MATERIAL SHOWN >>
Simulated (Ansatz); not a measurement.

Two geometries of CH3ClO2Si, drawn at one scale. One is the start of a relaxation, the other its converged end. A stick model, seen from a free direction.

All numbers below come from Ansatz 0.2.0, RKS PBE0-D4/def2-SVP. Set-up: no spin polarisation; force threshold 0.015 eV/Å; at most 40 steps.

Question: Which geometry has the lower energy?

WORK REQUEST >>
In full and exactly, transcribe the material above.

EXERCISE OUTPUT >>
Simulated (Ansatz); not a measurement.

Two geometries of CH3ClO2Si, drawn at one scale. One is the start of a relaxation, the other its converged end. A stick model, seen from a free direction.

All numbers below come from Ansatz 0.2.0, RKS PBE0-D4/def2-SVP. Set-up: no spin polarisation; force threshold 0.015 eV/Å; at most 40 steps.

Question: Which geometry has the lower energy?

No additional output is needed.